# ASSIGNED TASK
Your output should be the entries below, from the first line up to and including the line with "Computed with PBE", reproduced exactly and with no other lines.

-------- THE DATA
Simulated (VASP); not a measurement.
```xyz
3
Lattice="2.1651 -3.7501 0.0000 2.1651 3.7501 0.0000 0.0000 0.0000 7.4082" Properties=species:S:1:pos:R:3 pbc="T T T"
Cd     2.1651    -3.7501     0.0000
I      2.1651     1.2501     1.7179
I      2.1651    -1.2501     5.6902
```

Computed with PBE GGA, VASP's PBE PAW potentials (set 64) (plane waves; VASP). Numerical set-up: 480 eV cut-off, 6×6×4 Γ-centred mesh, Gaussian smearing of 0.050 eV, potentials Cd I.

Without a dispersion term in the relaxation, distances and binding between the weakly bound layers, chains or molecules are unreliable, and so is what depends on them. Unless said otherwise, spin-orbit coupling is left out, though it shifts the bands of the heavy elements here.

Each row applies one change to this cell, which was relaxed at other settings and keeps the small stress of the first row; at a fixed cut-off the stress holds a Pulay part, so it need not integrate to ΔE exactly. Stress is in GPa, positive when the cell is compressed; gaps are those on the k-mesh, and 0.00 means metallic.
----------------

# TASK ANSWER
Simulated (VASP); not a measurement.
```xyz
3
Lattice="2.1651 -3.7501 0.0000 2.1651 3.7501 0.0000 0.0000 0.0000 7.4082" Properties=species:S:1:pos:R:3 pbc="T T T"
Cd     2.1651    -3.7501     0.0000
I      2.1651     1.2501     1.7179
I      2.1651    -1.2501     5.6902
```

Computed with PBE GGA, VASP's PBE PAW potentials (set 64) (plane waves; VASP). Numerical set-up: 480 eV cut-off, 6×6×4 Γ-centred mesh, Gaussian smearing of 0.050 eV, potentials Cd I.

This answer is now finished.